==========
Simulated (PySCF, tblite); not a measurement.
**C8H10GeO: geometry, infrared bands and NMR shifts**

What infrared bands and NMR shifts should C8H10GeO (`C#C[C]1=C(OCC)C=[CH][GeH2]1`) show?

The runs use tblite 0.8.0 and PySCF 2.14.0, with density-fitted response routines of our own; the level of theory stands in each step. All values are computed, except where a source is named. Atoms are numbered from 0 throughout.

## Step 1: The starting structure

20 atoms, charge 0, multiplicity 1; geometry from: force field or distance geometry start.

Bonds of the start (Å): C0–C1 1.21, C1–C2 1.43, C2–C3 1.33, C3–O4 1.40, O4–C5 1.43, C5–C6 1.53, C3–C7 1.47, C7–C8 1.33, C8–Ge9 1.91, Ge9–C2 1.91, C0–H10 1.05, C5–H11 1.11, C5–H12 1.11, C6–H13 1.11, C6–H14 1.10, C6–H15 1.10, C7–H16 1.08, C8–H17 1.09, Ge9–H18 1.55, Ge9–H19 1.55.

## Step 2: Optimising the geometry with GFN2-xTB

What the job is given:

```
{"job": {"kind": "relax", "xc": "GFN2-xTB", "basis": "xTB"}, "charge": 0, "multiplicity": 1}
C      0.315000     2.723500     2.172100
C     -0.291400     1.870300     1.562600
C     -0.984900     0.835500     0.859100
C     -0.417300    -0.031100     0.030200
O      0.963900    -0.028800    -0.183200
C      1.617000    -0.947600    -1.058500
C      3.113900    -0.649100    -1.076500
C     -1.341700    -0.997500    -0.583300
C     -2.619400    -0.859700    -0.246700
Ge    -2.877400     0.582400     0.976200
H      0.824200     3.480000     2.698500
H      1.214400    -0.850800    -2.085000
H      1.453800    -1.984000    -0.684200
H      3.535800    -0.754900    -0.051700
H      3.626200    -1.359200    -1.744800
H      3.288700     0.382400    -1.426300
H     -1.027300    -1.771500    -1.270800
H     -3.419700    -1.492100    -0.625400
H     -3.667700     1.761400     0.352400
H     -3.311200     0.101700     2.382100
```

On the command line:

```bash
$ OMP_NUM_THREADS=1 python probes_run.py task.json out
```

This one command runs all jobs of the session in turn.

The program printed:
==========

◆ Exercise
Retype the listing above, word for word, from its first line to the line containing "This one command", both ends included.

◆ Response
Simulated (PySCF, tblite); not a measurement.
**C8H10GeO: geometry, infrared bands and NMR shifts**

What infrared bands and NMR shifts should C8H10GeO (`C#C[C]1=C(OCC)C=[CH][GeH2]1`) show?

The runs use tblite 0.8.0 and PySCF 2.14.0, with density-fitted response routines of our own; the level of theory stands in each step. All values are computed, except where a source is named. Atoms are numbered from 0 throughout.

## Step 1: The starting structure

20 atoms, charge 0, multiplicity 1; geometry from: force field or distance geometry start.

Bonds of the start (Å): C0–C1 1.21, C1–C2 1.43, C2–C3 1.33, C3–O4 1.40, O4–C5 1.43, C5–C6 1.53, C3–C7 1.47, C7–C8 1.33, C8–Ge9 1.91, Ge9–C2 1.91, C0–H10 1.05, C5–H11 1.11, C5–H12 1.11, C6–H13 1.11, C6–H14 1.10, C6–H15 1.10, C7–H16 1.08, C8–H17 1.09, Ge9–H18 1.55, Ge9–H19 1.55.

## Step 2: Optimising the geometry with GFN2-xTB

What the job is given:

```
{"job": {"kind": "relax", "xc": "GFN2-xTB", "basis": "xTB"}, "charge": 0, "multiplicity": 1}
C      0.315000     2.723500     2.172100
C     -0.291400     1.870300     1.562600
C     -0.984900     0.835500     0.859100
C     -0.417300    -0.031100     0.030200
O      0.963900    -0.028800    -0.183200
C      1.617000    -0.947600    -1.058500
C      3.113900    -0.649100    -1.076500
C     -1.341700    -0.997500    -0.583300
C     -2.619400    -0.859700    -0.246700
Ge    -2.877400     0.582400     0.976200
H      0.824200     3.480000     2.698500
H      1.214400    -0.850800    -2.085000
H      1.453800    -1.984000    -0.684200
H      3.535800    -0.754900    -0.051700
H      3.626200    -1.359200    -1.744800
H      3.288700     0.382400    -1.426300
H     -1.027300    -1.771500    -1.270800
H     -3.419700    -1.492100    -0.625400
H     -3.667700     1.761400     0.352400
H     -3.311200     0.101700     2.382100
```

On the command line:

```bash
$ OMP_NUM_THREADS=1 python probes_run.py task.json out
```

This one command runs all jobs of the session in turn.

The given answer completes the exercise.